EXERCISE DATA:
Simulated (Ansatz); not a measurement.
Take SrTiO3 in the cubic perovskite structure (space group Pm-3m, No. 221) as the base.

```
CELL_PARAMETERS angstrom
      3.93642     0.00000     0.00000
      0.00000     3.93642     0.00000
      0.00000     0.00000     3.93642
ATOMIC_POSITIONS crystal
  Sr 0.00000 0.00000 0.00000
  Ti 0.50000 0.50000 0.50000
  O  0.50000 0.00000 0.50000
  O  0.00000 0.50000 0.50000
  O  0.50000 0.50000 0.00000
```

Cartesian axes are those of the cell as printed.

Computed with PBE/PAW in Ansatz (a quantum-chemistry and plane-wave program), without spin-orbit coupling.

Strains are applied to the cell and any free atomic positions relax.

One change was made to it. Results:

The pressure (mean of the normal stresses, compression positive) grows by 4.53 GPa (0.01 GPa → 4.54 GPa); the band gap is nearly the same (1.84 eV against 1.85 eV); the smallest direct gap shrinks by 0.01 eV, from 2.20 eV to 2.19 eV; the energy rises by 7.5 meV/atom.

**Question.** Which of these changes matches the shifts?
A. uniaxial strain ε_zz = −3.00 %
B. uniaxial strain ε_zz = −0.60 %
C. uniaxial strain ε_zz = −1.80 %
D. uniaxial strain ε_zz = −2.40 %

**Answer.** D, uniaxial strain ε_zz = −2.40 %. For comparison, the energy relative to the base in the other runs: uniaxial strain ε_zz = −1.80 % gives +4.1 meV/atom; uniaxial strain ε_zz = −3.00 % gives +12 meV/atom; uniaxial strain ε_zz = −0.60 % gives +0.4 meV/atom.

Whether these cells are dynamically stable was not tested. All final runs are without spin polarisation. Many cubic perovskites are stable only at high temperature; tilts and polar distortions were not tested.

TASK ITEM: In the listing above, find the line with "Take SrTiO3 in" and the line with "Cartesian axes are". Output those two lines and every line between them, exactly as written.

RESPONSE:
Take SrTiO3 in the cubic perovskite structure (space group Pm-3m, No. 221) as the base.

```
CELL_PARAMETERS angstrom
      3.93642     0.00000     0.00000
      0.00000     3.93642     0.00000
      0.00000     0.00000     3.93642
ATOMIC_POSITIONS crystal
  Sr 0.00000 0.00000 0.00000
  Ti 0.50000 0.50000 0.50000
  O  0.50000 0.00000 0.50000
  O  0.00000 0.50000 0.50000
  O  0.50000 0.50000 0.00000
```

Cartesian axes are those of the cell as printed.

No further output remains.